### REQUIREMENT
From the first line through the one containing "between the two?**", restate the listing word for word, and give no other lines.

########
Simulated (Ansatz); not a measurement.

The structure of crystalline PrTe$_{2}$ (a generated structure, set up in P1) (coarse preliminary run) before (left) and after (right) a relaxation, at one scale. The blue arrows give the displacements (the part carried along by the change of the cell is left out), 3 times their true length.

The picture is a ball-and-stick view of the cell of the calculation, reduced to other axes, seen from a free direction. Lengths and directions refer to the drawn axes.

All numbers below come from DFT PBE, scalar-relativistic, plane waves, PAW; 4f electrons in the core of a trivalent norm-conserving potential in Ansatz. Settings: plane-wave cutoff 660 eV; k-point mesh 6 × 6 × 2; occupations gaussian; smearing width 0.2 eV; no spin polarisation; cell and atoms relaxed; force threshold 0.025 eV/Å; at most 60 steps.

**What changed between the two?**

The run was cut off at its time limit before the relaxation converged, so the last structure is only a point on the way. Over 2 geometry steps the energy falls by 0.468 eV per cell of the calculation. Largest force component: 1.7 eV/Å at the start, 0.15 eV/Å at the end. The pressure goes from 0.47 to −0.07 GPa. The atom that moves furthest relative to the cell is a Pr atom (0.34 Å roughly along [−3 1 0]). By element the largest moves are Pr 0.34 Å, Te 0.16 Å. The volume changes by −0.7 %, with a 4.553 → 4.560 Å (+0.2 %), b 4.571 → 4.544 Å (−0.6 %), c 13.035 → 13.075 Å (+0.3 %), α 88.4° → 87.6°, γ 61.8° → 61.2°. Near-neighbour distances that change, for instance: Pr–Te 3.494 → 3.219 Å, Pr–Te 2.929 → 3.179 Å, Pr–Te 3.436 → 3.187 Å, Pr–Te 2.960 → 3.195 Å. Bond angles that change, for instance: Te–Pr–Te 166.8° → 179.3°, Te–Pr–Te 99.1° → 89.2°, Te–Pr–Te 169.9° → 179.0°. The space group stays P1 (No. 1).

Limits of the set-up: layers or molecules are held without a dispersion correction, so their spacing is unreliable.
########

### TASK RESPONSE
Simulated (Ansatz); not a measurement.

The structure of crystalline PrTe$_{2}$ (a generated structure, set up in P1) (coarse preliminary run) before (left) and after (right) a relaxation, at one scale. The blue arrows give the displacements (the part carried along by the change of the cell is left out), 3 times their true length.

The picture is a ball-and-stick view of the cell of the calculation, reduced to other axes, seen from a free direction. Lengths and directions refer to the drawn axes.

All numbers below come from DFT PBE, scalar-relativistic, plane waves, PAW; 4f electrons in the core of a trivalent norm-conserving potential in Ansatz. Settings: plane-wave cutoff 660 eV; k-point mesh 6 × 6 × 2; occupations gaussian; smearing width 0.2 eV; no spin polarisation; cell and atoms relaxed; force threshold 0.025 eV/Å; at most 60 steps.

**What changed between the two?**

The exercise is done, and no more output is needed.